### Requirement:
Print all the records exactly as they stand.

(Entries shown)
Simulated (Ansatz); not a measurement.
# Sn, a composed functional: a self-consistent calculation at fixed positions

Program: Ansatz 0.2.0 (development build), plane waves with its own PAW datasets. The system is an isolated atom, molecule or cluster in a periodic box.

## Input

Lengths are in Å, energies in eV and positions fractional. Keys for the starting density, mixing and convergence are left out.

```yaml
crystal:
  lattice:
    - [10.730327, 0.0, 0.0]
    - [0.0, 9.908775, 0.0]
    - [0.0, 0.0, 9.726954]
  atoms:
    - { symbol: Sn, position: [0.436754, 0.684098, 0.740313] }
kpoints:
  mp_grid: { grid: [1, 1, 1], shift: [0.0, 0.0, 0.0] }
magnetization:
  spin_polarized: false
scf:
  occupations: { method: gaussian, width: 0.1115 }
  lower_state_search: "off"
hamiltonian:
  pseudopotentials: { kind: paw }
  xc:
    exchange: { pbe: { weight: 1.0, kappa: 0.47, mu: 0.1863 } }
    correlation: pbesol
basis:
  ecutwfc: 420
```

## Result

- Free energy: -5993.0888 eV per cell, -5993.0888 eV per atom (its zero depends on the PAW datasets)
(End Entries shown)

### Response area:
Simulated (Ansatz); not a measurement.
# Sn, a composed functional: a self-consistent calculation at fixed positions

Program: Ansatz 0.2.0 (development build), plane waves with its own PAW datasets. The system is an isolated atom, molecule or cluster in a periodic box.

## Input

Lengths are in Å, energies in eV and positions fractional. Keys for the starting density, mixing and convergence are left out.

```yaml
crystal:
  lattice:
    - [10.730327, 0.0, 0.0]
    - [0.0, 9.908775, 0.0]
    - [0.0, 0.0, 9.726954]
  atoms:
    - { symbol: Sn, position: [0.436754, 0.684098, 0.740313] }
kpoints:
  mp_grid: { grid: [1, 1, 1], shift: [0.0, 0.0, 0.0] }
magnetization:
  spin_polarized: false
scf:
  occupations: { method: gaussian, width: 0.1115 }
  lower_state_search: "off"
hamiltonian:
  pseudopotentials: { kind: paw }
  xc:
    exchange: { pbe: { weight: 1.0, kappa: 0.47, mu: 0.1863 } }
    correlation: pbesol
basis:
  ecutwfc: 420
```

## Result

- Free energy: -5993.0888 eV per cell, -5993.0888 eV per atom (its zero depends on the PAW datasets)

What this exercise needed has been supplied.